**Supplied data**.
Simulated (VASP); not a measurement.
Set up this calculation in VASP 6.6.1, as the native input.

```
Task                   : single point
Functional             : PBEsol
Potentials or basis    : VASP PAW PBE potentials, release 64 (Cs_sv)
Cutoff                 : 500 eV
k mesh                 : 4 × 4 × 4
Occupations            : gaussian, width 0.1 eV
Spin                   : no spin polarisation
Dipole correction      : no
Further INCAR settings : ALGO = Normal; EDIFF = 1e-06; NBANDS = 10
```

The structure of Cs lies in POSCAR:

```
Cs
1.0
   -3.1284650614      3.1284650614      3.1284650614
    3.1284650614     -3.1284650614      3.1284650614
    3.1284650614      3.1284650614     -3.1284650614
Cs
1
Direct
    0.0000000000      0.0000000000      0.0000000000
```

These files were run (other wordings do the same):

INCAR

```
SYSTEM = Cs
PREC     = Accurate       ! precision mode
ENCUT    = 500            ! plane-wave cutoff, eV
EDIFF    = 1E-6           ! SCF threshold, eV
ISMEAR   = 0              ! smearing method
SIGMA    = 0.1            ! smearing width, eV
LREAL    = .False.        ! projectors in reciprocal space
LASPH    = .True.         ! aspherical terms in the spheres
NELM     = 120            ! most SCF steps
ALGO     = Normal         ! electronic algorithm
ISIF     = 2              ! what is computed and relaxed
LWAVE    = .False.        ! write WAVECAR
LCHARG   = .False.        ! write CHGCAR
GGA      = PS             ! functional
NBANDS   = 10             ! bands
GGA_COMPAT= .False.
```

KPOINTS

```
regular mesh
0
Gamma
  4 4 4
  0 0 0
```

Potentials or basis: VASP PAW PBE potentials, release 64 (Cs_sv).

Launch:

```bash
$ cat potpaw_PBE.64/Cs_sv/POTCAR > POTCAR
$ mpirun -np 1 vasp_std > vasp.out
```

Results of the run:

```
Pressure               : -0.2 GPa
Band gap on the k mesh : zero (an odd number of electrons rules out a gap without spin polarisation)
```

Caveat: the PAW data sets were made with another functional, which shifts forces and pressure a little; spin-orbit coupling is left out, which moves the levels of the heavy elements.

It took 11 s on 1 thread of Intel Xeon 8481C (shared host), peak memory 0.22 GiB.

**Exercise**. Transcribe, with no changes, the listing above from its first line through the line with "Caveat: the PAW", including that line, and stop once it is done.

**Response**.
Simulated (VASP); not a measurement.
Set up this calculation in VASP 6.6.1, as the native input.

```
Task                   : single point
Functional             : PBEsol
Potentials or basis    : VASP PAW PBE potentials, release 64 (Cs_sv)
Cutoff                 : 500 eV
k mesh                 : 4 × 4 × 4
Occupations            : gaussian, width 0.1 eV
Spin                   : no spin polarisation
Dipole correction      : no
Further INCAR settings : ALGO = Normal; EDIFF = 1e-06; NBANDS = 10
```

The structure of Cs lies in POSCAR:

```
Cs
1.0
   -3.1284650614      3.1284650614      3.1284650614
    3.1284650614     -3.1284650614      3.1284650614
    3.1284650614      3.1284650614     -3.1284650614
Cs
1
Direct
    0.0000000000      0.0000000000      0.0000000000
```

These files were run (other wordings do the same):

INCAR

```
SYSTEM = Cs
PREC     = Accurate       ! precision mode
ENCUT    = 500            ! plane-wave cutoff, eV
EDIFF    = 1E-6           ! SCF threshold, eV
ISMEAR   = 0              ! smearing method
SIGMA    = 0.1            ! smearing width, eV
LREAL    = .False.        ! projectors in reciprocal space
LASPH    = .True.         ! aspherical terms in the spheres
NELM     = 120            ! most SCF steps
ALGO     = Normal         ! electronic algorithm
ISIF     = 2              ! what is computed and relaxed
LWAVE    = .False.        ! write WAVECAR
LCHARG   = .False.        ! write CHGCAR
GGA      = PS             ! functional
NBANDS   = 10             ! bands
GGA_COMPAT= .False.
```

KPOINTS

```
regular mesh
0
Gamma
  4 4 4
  0 0 0
```

Potentials or basis: VASP PAW PBE potentials, release 64 (Cs_sv).

Launch:

```bash
$ cat potpaw_PBE.64/Cs_sv/POTCAR > POTCAR
$ mpirun -np 1 vasp_std > vasp.out
```

Results of the run:

```
Pressure               : -0.2 GPa
Band gap on the k mesh : zero (an odd number of electrons rules out a gap without spin polarisation)
```

Caveat: the PAW data sets were made with another functional, which shifts forces and pressure a little; spin-orbit coupling is left out, which moves the levels of the heavy elements.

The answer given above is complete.